> [WORK ORDER]:
What follows is a listing. Write it all out exactly.

● ● ● ●
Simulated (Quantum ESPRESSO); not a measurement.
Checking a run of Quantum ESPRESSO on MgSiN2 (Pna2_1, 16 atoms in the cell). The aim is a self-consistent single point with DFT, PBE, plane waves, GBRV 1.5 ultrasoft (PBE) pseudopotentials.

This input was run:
● ● ● ●

> [ANSWER SECTION]:
Simulated (Quantum ESPRESSO); not a measurement.
Checking a run of Quantum ESPRESSO on MgSiN2 (Pna2_1, 16 atoms in the cell). The aim is a self-consistent single point with DFT, PBE, plane waves, GBRV 1.5 ultrasoft (PBE) pseudopotentials.

This input was run:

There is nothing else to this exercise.